WORK INSTRUCTION: Only an exact reprint of all the data is acceptable.

PROVIDED RECORDS:
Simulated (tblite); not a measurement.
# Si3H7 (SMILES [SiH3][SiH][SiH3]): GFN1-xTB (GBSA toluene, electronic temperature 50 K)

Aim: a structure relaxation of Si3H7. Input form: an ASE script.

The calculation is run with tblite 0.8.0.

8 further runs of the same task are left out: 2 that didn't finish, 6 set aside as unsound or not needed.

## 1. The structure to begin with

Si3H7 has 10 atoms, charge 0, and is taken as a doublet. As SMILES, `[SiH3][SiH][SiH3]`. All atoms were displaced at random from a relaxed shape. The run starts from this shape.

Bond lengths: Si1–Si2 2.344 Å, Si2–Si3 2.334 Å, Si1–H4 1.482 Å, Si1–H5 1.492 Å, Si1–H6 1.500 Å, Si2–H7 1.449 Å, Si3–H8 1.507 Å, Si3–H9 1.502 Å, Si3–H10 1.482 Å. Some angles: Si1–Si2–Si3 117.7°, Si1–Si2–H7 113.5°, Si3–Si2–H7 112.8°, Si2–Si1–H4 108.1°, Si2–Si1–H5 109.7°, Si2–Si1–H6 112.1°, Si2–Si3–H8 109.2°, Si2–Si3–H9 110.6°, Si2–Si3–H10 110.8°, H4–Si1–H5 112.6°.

WORKED SOLUTION:
Simulated (tblite); not a measurement.
# Si3H7 (SMILES [SiH3][SiH][SiH3]): GFN1-xTB (GBSA toluene, electronic temperature 50 K)

Aim: a structure relaxation of Si3H7. Input form: an ASE script.

The calculation is run with tblite 0.8.0.

8 further runs of the same task are left out: 2 that didn't finish, 6 set aside as unsound or not needed.

## 1. The structure to begin with

Si3H7 has 10 atoms, charge 0, and is taken as a doublet. As SMILES, `[SiH3][SiH][SiH3]`. All atoms were displaced at random from a relaxed shape. The run starts from this shape.

Bond lengths: Si1–Si2 2.344 Å, Si2–Si3 2.334 Å, Si1–H4 1.482 Å, Si1–H5 1.492 Å, Si1–H6 1.500 Å, Si2–H7 1.449 Å, Si3–H8 1.507 Å, Si3–H9 1.502 Å, Si3–H10 1.482 Å. Some angles: Si1–Si2–Si3 117.7°, Si1–Si2–H7 113.5°, Si3–Si2–H7 112.8°, Si2–Si1–H4 108.1°, Si2–Si1–H5 109.7°, Si2–Si1–H6 112.1°, Si2–Si3–H8 109.2°, Si2–Si3–H9 110.6°, Si2–Si3–H10 110.8°, H4–Si1–H5 112.6°.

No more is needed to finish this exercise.